## EXTRACTED INFORMATION
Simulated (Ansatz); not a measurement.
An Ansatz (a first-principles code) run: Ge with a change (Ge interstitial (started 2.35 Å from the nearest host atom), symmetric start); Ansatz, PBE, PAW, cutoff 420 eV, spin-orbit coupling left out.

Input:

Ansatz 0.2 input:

## WORK ORDER
Your task is to retype all of the records exactly.

## TASK RESPONSE
Simulated (Ansatz); not a measurement.
An Ansatz (a first-principles code) run: Ge with a change (Ge interstitial (started 2.35 Å from the nearest host atom), symmetric start); Ansatz, PBE, PAW, cutoff 420 eV, spin-orbit coupling left out.

Input:

Ansatz 0.2 input:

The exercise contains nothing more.